Requirement → Would you reproduce the entries exactly, including every line?

Given entries →
_____

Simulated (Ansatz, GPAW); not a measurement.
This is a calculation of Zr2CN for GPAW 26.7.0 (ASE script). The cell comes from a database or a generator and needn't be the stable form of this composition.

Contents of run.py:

_____

Task response →
Simulated (Ansatz, GPAW); not a measurement.
This is a calculation of Zr2CN for GPAW 26.7.0 (ASE script). The cell comes from a database or a generator and needn't be the stable form of this composition.

Contents of run.py:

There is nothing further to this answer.